*ASSIGNED TASK*:
All entries below must be given again exactly as they stand.

/---

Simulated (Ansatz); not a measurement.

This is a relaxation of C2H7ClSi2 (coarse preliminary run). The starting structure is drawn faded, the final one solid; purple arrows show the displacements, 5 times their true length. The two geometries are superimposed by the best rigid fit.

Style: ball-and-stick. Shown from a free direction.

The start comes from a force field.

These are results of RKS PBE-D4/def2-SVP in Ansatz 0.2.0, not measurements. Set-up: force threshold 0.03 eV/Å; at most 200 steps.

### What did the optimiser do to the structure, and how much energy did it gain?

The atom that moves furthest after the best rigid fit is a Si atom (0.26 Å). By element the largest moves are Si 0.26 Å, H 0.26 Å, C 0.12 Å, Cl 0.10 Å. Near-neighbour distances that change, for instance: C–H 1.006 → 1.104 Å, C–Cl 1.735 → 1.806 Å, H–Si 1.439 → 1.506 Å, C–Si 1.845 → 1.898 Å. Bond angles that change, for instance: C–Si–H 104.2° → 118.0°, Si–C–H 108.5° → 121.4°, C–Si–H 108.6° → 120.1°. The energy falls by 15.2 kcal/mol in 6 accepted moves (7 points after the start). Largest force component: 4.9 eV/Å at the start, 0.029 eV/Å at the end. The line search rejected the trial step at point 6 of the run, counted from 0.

\---

*ANSWER AREA*:
Simulated (Ansatz); not a measurement.

This is a relaxation of C2H7ClSi2 (coarse preliminary run). The starting structure is drawn faded, the final one solid; purple arrows show the displacements, 5 times their true length. The two geometries are superimposed by the best rigid fit.

Style: ball-and-stick. Shown from a free direction.

The start comes from a force field.

These are results of RKS PBE-D4/def2-SVP in Ansatz 0.2.0, not measurements. Set-up: force threshold 0.03 eV/Å; at most 200 steps.

### What did the optimiser do to the structure, and how much energy did it gain?

The atom that moves furthest after the best rigid fit is a Si atom (0.26 Å). By element the largest moves are Si 0.26 Å, H 0.26 Å, C 0.12 Å, Cl 0.10 Å. Near-neighbour distances that change, for instance: C–H 1.006 → 1.104 Å, C–Cl 1.735 → 1.806 Å, H–Si 1.439 → 1.506 Å, C–Si 1.845 → 1.898 Å. Bond angles that change, for instance: C–Si–H 104.2° → 118.0°, Si–C–H 108.5° → 121.4°, C–Si–H 108.6° → 120.1°. The energy falls by 15.2 kcal/mol in 6 accepted moves (7 points after the start). Largest force component: 4.9 eV/Å at the start, 0.029 eV/Å at the end. The line search rejected the trial step at point 6 of the run, counted from 0.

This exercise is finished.